───── INFORMATION GIVEN ─────

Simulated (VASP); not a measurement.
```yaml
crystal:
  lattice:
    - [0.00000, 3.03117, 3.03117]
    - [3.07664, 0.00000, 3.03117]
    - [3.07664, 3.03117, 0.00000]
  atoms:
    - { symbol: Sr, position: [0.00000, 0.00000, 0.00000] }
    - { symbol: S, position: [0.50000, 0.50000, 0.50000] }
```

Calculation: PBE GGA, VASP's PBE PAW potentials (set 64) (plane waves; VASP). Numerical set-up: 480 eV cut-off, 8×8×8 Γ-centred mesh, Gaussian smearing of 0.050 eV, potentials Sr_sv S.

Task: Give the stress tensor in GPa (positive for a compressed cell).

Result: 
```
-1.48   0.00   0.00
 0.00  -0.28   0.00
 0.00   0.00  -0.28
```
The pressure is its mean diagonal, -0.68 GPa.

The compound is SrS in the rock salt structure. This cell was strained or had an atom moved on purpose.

─────

WORK ITEM
I'd like all of the entries written out again exactly as they appear above.

TASK SOLUTION
Simulated (VASP); not a measurement.
```yaml
crystal:
  lattice:
    - [0.00000, 3.03117, 3.03117]
    - [3.07664, 0.00000, 3.03117]
    - [3.07664, 3.03117, 0.00000]
  atoms:
    - { symbol: Sr, position: [0.00000, 0.00000, 0.00000] }
    - { symbol: S, position: [0.50000, 0.50000, 0.50000] }
```

Calculation: PBE GGA, VASP's PBE PAW potentials (set 64) (plane waves; VASP). Numerical set-up: 480 eV cut-off, 8×8×8 Γ-centred mesh, Gaussian smearing of 0.050 eV, potentials Sr_sv S.

Task: Give the stress tensor in GPa (positive for a compressed cell).

Result: 
```
-1.48   0.00   0.00
 0.00  -0.28   0.00
 0.00   0.00  -0.28
```
The pressure is its mean diagonal, -0.68 GPa.

The compound is SrS in the rock salt structure. This cell was strained or had an atom moved on purpose.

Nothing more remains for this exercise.